### [Requirement]
Write out the data that follows. Keep every character unchanged.

_ _ _ _ _ _ _

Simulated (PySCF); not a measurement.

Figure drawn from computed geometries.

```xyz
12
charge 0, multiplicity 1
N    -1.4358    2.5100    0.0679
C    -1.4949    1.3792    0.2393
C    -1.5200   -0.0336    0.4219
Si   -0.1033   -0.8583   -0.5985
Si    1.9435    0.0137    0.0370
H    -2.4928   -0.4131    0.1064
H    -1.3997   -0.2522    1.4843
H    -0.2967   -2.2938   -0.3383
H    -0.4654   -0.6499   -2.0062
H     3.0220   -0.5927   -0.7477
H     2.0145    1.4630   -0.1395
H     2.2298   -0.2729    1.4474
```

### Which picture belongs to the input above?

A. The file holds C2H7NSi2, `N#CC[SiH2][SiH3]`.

_ _ _ _ _ _ _

### [Task solution]
Simulated (PySCF); not a measurement.

Figure drawn from computed geometries.

```xyz
12
charge 0, multiplicity 1
N    -1.4358    2.5100    0.0679
C    -1.4949    1.3792    0.2393
C    -1.5200   -0.0336    0.4219
Si   -0.1033   -0.8583   -0.5985
Si    1.9435    0.0137    0.0370
H    -2.4928   -0.4131    0.1064
H    -1.3997   -0.2522    1.4843
H    -0.2967   -2.2938   -0.3383
H    -0.4654   -0.6499   -2.0062
H     3.0220   -0.5927   -0.7477
H     2.0145    1.4630   -0.1395
H     2.2298   -0.2729    1.4474
```

### Which picture belongs to the input above?

A. The file holds C2H7NSi2, `N#CC[SiH2][SiH3]`.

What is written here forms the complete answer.